- **ASSIGNMENT**
Retype the whole listing exactly.

- **EXTRACTED RECORDS**
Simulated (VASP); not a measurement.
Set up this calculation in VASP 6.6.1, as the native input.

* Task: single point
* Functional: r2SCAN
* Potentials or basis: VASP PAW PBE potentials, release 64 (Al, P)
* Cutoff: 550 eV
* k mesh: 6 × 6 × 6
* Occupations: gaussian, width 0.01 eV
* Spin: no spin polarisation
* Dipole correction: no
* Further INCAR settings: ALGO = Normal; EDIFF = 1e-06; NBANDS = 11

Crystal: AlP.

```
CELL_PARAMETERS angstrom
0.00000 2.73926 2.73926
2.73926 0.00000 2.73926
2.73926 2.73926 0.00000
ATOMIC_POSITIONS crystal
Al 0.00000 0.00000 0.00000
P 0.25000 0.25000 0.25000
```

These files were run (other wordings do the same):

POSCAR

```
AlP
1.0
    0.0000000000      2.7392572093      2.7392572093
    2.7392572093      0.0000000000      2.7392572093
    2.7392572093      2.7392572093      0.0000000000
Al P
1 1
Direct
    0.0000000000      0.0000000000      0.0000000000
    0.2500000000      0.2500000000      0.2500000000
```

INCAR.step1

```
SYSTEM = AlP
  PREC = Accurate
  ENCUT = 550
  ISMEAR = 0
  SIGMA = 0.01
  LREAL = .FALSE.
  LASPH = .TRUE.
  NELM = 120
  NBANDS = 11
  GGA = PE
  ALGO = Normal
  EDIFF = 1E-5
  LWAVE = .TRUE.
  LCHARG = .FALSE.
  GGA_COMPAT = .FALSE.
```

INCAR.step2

- **RESULT**
Simulated (VASP); not a measurement.
Set up this calculation in VASP 6.6.1, as the native input.

* Task: single point
* Functional: r2SCAN
* Potentials or basis: VASP PAW PBE potentials, release 64 (Al, P)
* Cutoff: 550 eV
* k mesh: 6 × 6 × 6
* Occupations: gaussian, width 0.01 eV
* Spin: no spin polarisation
* Dipole correction: no
* Further INCAR settings: ALGO = Normal; EDIFF = 1e-06; NBANDS = 11

Crystal: AlP.

```
CELL_PARAMETERS angstrom
0.00000 2.73926 2.73926
2.73926 0.00000 2.73926
2.73926 2.73926 0.00000
ATOMIC_POSITIONS crystal
Al 0.00000 0.00000 0.00000
P 0.25000 0.25000 0.25000
```

These files were run (other wordings do the same):

POSCAR

```
AlP
1.0
    0.0000000000      2.7392572093      2.7392572093
    2.7392572093      0.0000000000      2.7392572093
    2.7392572093      2.7392572093      0.0000000000
Al P
1 1
Direct
    0.0000000000      0.0000000000      0.0000000000
    0.2500000000      0.2500000000      0.2500000000
```

INCAR.step1

```
SYSTEM = AlP
  PREC = Accurate
  ENCUT = 550
  ISMEAR = 0
  SIGMA = 0.01
  LREAL = .FALSE.
  LASPH = .TRUE.
  NELM = 120
  NBANDS = 11
  GGA = PE
  ALGO = Normal
  EDIFF = 1E-5
  LWAVE = .TRUE.
  LCHARG = .FALSE.
  GGA_COMPAT = .FALSE.
```

INCAR.step2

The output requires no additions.